Work order:
Repeat exactly what appears from the opening line of the listing to the line with "Report form: the", inclusive.

Information supplied:

--

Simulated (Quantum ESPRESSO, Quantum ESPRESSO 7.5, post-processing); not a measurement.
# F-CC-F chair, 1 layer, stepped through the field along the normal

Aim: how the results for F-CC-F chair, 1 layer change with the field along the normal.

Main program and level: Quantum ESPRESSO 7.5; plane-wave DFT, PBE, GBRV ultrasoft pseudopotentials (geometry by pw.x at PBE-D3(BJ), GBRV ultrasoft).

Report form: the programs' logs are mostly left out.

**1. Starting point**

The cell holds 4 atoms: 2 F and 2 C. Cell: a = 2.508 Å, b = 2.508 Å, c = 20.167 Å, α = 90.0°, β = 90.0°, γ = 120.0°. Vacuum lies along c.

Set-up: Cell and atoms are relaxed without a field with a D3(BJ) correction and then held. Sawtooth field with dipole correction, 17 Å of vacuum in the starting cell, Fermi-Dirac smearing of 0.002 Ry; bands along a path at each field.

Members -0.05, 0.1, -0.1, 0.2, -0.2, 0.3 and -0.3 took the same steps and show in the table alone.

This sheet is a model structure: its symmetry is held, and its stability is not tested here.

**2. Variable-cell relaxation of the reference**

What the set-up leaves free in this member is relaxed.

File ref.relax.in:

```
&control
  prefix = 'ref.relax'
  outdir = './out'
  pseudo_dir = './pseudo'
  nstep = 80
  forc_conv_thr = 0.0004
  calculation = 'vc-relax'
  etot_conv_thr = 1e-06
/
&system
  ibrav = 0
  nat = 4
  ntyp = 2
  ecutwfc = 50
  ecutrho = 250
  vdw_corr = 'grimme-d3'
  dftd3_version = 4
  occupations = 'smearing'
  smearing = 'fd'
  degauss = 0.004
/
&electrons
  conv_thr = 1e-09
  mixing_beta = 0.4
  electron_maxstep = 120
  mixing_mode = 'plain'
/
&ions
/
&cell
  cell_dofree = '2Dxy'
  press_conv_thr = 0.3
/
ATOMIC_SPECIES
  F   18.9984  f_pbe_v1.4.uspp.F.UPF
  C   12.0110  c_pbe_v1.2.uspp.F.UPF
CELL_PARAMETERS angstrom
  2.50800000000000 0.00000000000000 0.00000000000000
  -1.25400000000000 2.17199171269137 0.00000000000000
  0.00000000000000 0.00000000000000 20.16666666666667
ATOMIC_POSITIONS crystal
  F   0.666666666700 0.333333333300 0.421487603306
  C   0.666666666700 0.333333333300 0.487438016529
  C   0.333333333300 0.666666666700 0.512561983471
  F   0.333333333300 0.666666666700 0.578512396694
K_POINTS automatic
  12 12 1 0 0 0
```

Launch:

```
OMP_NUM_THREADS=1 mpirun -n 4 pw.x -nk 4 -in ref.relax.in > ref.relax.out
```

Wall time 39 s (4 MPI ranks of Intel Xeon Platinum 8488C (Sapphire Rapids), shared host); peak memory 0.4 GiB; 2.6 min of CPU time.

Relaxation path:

--

Problem solution:
Simulated (Quantum ESPRESSO, Quantum ESPRESSO 7.5, post-processing); not a measurement.
# F-CC-F chair, 1 layer, stepped through the field along the normal

Aim: how the results for F-CC-F chair, 1 layer change with the field along the normal.

Main program and level: Quantum ESPRESSO 7.5; plane-wave DFT, PBE, GBRV ultrasoft pseudopotentials (geometry by pw.x at PBE-D3(BJ), GBRV ultrasoft).

Report form: the programs' logs are mostly left out.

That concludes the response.